DATA UNDER STUDY START
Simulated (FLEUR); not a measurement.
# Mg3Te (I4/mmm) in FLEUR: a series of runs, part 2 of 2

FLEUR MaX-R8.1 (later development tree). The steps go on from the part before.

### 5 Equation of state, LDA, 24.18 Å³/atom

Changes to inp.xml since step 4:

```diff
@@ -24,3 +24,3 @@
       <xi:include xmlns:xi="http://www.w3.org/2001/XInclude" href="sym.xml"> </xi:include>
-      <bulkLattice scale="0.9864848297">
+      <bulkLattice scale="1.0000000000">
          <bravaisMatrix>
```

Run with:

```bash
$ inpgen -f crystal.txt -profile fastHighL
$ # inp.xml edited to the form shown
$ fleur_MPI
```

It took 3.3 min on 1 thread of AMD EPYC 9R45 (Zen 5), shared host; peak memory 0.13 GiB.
DATA UNDER STUDY END

ACTION ITEM → Retype the listing exactly, in full.

RESULT →
Simulated (FLEUR); not a measurement.
# Mg3Te (I4/mmm) in FLEUR: a series of runs, part 2 of 2

FLEUR MaX-R8.1 (later development tree). The steps go on from the part before.

### 5 Equation of state, LDA, 24.18 Å³/atom

Changes to inp.xml since step 4:

```diff
@@ -24,3 +24,3 @@
       <xi:include xmlns:xi="http://www.w3.org/2001/XInclude" href="sym.xml"> </xi:include>
-      <bulkLattice scale="0.9864848297">
+      <bulkLattice scale="1.0000000000">
          <bravaisMatrix>
```

Run with:

```bash
$ inpgen -f crystal.txt -profile fastHighL
$ # inp.xml edited to the form shown
$ fleur_MPI
```

It took 3.3 min on 1 thread of AMD EPYC 9R45 (Zen 5), shared host; peak memory 0.13 GiB.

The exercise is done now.